Data for review below:

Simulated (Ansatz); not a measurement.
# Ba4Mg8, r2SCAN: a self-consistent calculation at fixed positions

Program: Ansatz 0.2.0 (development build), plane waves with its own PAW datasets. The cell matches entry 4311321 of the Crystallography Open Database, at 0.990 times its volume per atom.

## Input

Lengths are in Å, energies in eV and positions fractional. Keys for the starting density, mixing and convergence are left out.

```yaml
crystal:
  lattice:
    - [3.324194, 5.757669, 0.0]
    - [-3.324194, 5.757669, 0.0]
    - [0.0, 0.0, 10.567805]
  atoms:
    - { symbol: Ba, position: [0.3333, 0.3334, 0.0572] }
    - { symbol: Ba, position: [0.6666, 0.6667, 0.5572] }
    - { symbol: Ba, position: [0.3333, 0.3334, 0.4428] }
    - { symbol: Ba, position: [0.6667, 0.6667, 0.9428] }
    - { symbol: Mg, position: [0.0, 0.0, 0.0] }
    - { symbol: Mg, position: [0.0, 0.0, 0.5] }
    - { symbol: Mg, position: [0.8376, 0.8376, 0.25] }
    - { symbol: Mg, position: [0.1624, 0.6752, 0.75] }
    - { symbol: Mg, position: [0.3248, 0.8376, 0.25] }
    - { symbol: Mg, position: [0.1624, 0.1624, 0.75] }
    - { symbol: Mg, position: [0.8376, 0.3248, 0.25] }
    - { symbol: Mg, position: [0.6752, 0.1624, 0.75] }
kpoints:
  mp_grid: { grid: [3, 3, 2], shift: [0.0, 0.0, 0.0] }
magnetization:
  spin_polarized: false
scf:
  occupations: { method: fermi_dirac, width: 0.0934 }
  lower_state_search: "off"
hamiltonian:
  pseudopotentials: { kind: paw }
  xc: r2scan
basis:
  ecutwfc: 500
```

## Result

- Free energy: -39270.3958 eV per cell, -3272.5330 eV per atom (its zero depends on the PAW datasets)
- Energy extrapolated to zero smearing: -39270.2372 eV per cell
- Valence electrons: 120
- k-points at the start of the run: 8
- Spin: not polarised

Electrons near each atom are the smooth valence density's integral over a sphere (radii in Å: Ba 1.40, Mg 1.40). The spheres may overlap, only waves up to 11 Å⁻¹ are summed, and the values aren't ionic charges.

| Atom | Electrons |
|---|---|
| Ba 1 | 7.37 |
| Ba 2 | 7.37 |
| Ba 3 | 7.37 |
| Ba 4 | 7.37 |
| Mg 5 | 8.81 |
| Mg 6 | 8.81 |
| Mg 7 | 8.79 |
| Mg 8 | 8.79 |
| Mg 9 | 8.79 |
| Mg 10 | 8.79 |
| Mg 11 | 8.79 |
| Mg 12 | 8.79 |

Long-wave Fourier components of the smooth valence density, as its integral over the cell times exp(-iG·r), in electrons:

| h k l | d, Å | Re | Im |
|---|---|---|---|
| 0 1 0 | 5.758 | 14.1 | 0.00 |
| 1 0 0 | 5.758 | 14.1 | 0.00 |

End of Data for review.

Action item | Write out again, exactly, the lines from the start of the entries up to and including the one with "Long-wave Fourier components". Nothing else belongs in the reply.

Answer box |
Simulated (Ansatz); not a measurement.
# Ba4Mg8, r2SCAN: a self-consistent calculation at fixed positions

Program: Ansatz 0.2.0 (development build), plane waves with its own PAW datasets. The cell matches entry 4311321 of the Crystallography Open Database, at 0.990 times its volume per atom.

## Input

Lengths are in Å, energies in eV and positions fractional. Keys for the starting density, mixing and convergence are left out.

```yaml
crystal:
  lattice:
    - [3.324194, 5.757669, 0.0]
    - [-3.324194, 5.757669, 0.0]
    - [0.0, 0.0, 10.567805]
  atoms:
    - { symbol: Ba, position: [0.3333, 0.3334, 0.0572] }
    - { symbol: Ba, position: [0.6666, 0.6667, 0.5572] }
    - { symbol: Ba, position: [0.3333, 0.3334, 0.4428] }
    - { symbol: Ba, position: [0.6667, 0.6667, 0.9428] }
    - { symbol: Mg, position: [0.0, 0.0, 0.0] }
    - { symbol: Mg, position: [0.0, 0.0, 0.5] }
    - { symbol: Mg, position: [0.8376, 0.8376, 0.25] }
    - { symbol: Mg, position: [0.1624, 0.6752, 0.75] }
    - { symbol: Mg, position: [0.3248, 0.8376, 0.25] }
    - { symbol: Mg, position: [0.1624, 0.1624, 0.75] }
    - { symbol: Mg, position: [0.8376, 0.3248, 0.25] }
    - { symbol: Mg, position: [0.6752, 0.1624, 0.75] }
kpoints:
  mp_grid: { grid: [3, 3, 2], shift: [0.0, 0.0, 0.0] }
magnetization:
  spin_polarized: false
scf:
  occupations: { method: fermi_dirac, width: 0.0934 }
  lower_state_search: "off"
hamiltonian:
  pseudopotentials: { kind: paw }
  xc: r2scan
basis:
  ecutwfc: 500
```

## Result

- Free energy: -39270.3958 eV per cell, -3272.5330 eV per atom (its zero depends on the PAW datasets)
- Energy extrapolated to zero smearing: -39270.2372 eV per cell
- Valence electrons: 120
- k-points at the start of the run: 8
- Spin: not polarised

Electrons near each atom are the smooth valence density's integral over a sphere (radii in Å: Ba 1.40, Mg 1.40). The spheres may overlap, only waves up to 11 Å⁻¹ are summed, and the values aren't ionic charges.

| Atom | Electrons |
|---|---|
| Ba 1 | 7.37 |
| Ba 2 | 7.37 |
| Ba 3 | 7.37 |
| Ba 4 | 7.37 |
| Mg 5 | 8.81 |
| Mg 6 | 8.81 |
| Mg 7 | 8.79 |
| Mg 8 | 8.79 |
| Mg 9 | 8.79 |
| Mg 10 | 8.79 |
| Mg 11 | 8.79 |
| Mg 12 | 8.79 |

Long-wave Fourier components of the smooth valence density, as its integral over the cell times exp(-iG·r), in electrons:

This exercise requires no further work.